» REQUIRED ACTION:
Each line in the listing is to be restated exactly.

● ● ● ● ●
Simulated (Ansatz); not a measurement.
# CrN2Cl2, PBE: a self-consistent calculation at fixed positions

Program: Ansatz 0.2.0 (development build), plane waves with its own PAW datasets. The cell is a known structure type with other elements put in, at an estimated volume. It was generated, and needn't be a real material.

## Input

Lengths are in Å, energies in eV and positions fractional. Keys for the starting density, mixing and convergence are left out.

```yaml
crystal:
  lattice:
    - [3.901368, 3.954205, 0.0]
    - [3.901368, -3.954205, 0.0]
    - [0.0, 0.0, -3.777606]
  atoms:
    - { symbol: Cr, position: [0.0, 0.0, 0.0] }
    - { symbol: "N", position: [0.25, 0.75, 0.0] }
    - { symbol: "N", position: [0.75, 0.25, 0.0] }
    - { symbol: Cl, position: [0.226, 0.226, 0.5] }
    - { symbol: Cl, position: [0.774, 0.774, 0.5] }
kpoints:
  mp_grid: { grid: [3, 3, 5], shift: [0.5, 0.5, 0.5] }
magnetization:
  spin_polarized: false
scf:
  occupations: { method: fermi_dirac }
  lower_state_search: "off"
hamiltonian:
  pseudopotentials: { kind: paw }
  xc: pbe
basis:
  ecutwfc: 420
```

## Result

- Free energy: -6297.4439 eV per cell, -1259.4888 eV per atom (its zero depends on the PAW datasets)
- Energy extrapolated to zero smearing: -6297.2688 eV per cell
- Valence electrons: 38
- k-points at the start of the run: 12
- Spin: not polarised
● ● ● ● ●

» WRITTEN ANSWER:
Simulated (Ansatz); not a measurement.
# CrN2Cl2, PBE: a self-consistent calculation at fixed positions

Program: Ansatz 0.2.0 (development build), plane waves with its own PAW datasets. The cell is a known structure type with other elements put in, at an estimated volume. It was generated, and needn't be a real material.

## Input

Lengths are in Å, energies in eV and positions fractional. Keys for the starting density, mixing and convergence are left out.

```yaml
crystal:
  lattice:
    - [3.901368, 3.954205, 0.0]
    - [3.901368, -3.954205, 0.0]
    - [0.0, 0.0, -3.777606]
  atoms:
    - { symbol: Cr, position: [0.0, 0.0, 0.0] }
    - { symbol: "N", position: [0.25, 0.75, 0.0] }
    - { symbol: "N", position: [0.75, 0.25, 0.0] }
    - { symbol: Cl, position: [0.226, 0.226, 0.5] }
    - { symbol: Cl, position: [0.774, 0.774, 0.5] }
kpoints:
  mp_grid: { grid: [3, 3, 5], shift: [0.5, 0.5, 0.5] }
magnetization:
  spin_polarized: false
scf:
  occupations: { method: fermi_dirac }
  lower_state_search: "off"
hamiltonian:
  pseudopotentials: { kind: paw }
  xc: pbe
basis:
  ecutwfc: 420
```

## Result

- Free energy: -6297.4439 eV per cell, -1259.4888 eV per atom (its zero depends on the PAW datasets)
- Energy extrapolated to zero smearing: -6297.2688 eV per cell
- Valence electrons: 38
- k-points at the start of the run: 12
- Spin: not polarised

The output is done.